• [Work instruction]
Give again, word for word, every line in the entries below from the line with "GPa | -1.3 GPa |" up to and including the line with "Problem. Name the change that was made.", and no other line.

=== Begin Enclosure ===

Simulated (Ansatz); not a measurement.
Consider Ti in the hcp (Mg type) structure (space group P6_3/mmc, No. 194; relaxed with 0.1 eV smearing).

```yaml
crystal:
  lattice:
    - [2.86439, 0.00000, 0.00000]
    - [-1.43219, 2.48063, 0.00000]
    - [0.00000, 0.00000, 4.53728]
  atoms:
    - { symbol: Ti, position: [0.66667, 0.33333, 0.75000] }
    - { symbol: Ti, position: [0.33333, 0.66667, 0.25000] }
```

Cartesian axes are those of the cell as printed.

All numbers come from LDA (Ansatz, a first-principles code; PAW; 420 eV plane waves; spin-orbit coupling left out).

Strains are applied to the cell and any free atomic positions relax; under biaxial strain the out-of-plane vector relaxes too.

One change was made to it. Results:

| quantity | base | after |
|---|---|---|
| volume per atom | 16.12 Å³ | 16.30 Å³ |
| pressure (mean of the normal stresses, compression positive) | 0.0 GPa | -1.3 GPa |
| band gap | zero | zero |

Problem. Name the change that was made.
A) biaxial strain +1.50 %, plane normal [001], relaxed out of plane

=== End Enclosure ===

• [Task result]
| pressure (mean of the normal stresses, compression positive) | 0.0 GPa | -1.3 GPa |
| band gap | zero | zero |

Problem. Name the change that was made.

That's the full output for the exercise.